» **REQUIRED ACTION**:
What is needed here is an exact copy of all the records below.

» **DATA LISTING**:
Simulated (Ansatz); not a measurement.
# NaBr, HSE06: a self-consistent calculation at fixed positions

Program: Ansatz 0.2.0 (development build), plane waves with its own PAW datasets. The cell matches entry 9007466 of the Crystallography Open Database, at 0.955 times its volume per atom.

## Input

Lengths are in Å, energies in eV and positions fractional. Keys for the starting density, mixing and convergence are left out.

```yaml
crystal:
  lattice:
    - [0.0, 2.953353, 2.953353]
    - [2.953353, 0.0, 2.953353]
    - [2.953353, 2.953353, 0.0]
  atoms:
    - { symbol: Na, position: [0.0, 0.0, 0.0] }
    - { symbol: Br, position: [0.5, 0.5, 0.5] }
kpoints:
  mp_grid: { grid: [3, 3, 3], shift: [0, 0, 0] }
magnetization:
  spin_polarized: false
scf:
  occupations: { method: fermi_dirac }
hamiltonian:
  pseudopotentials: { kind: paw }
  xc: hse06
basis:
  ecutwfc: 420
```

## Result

» **TASK RESPONSE**:
Simulated (Ansatz); not a measurement.
# NaBr, HSE06: a self-consistent calculation at fixed positions

Program: Ansatz 0.2.0 (development build), plane waves with its own PAW datasets. The cell matches entry 9007466 of the Crystallography Open Database, at 0.955 times its volume per atom.

## Input

Lengths are in Å, energies in eV and positions fractional. Keys for the starting density, mixing and convergence are left out.

```yaml
crystal:
  lattice:
    - [0.0, 2.953353, 2.953353]
    - [2.953353, 0.0, 2.953353]
    - [2.953353, 2.953353, 0.0]
  atoms:
    - { symbol: Na, position: [0.0, 0.0, 0.0] }
    - { symbol: Br, position: [0.5, 0.5, 0.5] }
kpoints:
  mp_grid: { grid: [3, 3, 3], shift: [0, 0, 0] }
magnetization:
  spin_polarized: false
scf:
  occupations: { method: fermi_dirac }
hamiltonian:
  pseudopotentials: { kind: paw }
  xc: hse06
basis:
  ecutwfc: 420
```

## Result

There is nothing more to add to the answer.